Task item - Where the records below reach the line containing "This is a report", start transcribing, and end with the line containing "Symmetry: Cmcm, No.", exactly and with nothing else added.

::: Extracted data :::
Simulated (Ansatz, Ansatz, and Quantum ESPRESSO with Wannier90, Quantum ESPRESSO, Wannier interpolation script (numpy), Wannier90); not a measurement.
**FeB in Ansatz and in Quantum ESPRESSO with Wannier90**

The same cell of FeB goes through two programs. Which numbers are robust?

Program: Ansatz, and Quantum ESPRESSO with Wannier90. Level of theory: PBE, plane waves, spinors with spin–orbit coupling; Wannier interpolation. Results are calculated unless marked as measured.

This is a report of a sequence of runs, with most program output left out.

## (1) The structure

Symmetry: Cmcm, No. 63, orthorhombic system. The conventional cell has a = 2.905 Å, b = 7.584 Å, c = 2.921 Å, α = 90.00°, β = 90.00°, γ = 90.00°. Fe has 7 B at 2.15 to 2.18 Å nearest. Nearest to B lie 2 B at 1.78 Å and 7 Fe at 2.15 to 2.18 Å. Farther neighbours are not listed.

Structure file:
:::

Exercise response -
This is a report of a sequence of runs, with most program output left out.

## (1) The structure

Symmetry: Cmcm, No. 63, orthorhombic system. The conventional cell has a = 2.905 Å, b = 7.584 Å, c = 2.921 Å, α = 90.00°, β = 90.00°, γ = 90.00°. Fe has 7 B at 2.15 to 2.18 Å nearest. Nearest to B lie 2 B at 1.78 Å and 7 Fe at 2.15 to 2.18 Å. Farther neighbours are not listed.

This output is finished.